◇ ◇ ◇

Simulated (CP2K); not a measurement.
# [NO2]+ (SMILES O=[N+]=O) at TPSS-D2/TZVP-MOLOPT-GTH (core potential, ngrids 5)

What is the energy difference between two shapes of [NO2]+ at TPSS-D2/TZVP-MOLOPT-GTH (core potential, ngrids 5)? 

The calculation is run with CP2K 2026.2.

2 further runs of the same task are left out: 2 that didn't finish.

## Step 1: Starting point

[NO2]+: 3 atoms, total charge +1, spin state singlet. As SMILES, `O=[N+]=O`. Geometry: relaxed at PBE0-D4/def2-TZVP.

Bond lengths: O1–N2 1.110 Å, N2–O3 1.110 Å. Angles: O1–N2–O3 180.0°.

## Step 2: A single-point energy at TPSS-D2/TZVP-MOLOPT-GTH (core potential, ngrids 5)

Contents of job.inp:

◇ ◇ ◇

Action item - One stretch of the lines above is wanted, from the line that contains "[NO2]+: 3 atoms, total" through the line that contains "## Step 2: A". Output it exactly.

Answer section -
[NO2]+: 3 atoms, total charge +1, spin state singlet. As SMILES, `O=[N+]=O`. Geometry: relaxed at PBE0-D4/def2-TZVP.

Bond lengths: O1–N2 1.110 Å, N2–O3 1.110 Å. Angles: O1–N2–O3 180.0°.

## Step 2: A single-point energy at TPSS-D2/TZVP-MOLOPT-GTH (core potential, ngrids 5)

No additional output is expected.